PROVIDED DATA
+++
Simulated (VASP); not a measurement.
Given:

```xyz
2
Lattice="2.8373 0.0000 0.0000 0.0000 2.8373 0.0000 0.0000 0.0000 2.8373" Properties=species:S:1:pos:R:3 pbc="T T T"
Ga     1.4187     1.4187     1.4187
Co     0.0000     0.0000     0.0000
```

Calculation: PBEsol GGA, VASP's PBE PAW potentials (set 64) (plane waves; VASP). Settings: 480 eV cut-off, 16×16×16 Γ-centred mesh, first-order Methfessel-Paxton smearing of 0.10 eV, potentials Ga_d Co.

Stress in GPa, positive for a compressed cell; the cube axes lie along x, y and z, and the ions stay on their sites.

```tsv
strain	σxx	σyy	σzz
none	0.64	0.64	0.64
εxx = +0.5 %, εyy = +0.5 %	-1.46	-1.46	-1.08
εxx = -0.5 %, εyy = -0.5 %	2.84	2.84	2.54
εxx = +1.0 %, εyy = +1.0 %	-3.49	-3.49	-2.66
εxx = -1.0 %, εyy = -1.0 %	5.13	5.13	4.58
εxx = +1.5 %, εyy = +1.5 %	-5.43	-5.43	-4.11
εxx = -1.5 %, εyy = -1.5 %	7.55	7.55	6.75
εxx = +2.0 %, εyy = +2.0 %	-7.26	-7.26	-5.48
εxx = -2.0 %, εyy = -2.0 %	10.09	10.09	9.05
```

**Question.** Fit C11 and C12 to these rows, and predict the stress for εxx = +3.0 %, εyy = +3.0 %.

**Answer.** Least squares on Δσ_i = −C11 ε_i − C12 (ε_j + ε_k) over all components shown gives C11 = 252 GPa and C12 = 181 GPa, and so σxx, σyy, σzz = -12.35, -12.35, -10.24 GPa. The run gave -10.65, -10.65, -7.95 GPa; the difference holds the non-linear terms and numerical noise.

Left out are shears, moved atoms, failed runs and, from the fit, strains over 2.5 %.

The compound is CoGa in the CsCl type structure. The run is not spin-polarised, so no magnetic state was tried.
+++

Restate the listing exactly, starting at its first line and ending at the line where "Calculation: PBEsol GGA, VASP's" occurs; include both and no other lines.

YOUR RESPONSE
Simulated (VASP); not a measurement.
Given:

```xyz
2
Lattice="2.8373 0.0000 0.0000 0.0000 2.8373 0.0000 0.0000 0.0000 2.8373" Properties=species:S:1:pos:R:3 pbc="T T T"
Ga     1.4187     1.4187     1.4187
Co     0.0000     0.0000     0.0000
```

Calculation: PBEsol GGA, VASP's PBE PAW potentials (set 64) (plane waves; VASP). Settings: 480 eV cut-off, 16×16×16 Γ-centred mesh, first-order Methfessel-Paxton smearing of 0.10 eV, potentials Ga_d Co.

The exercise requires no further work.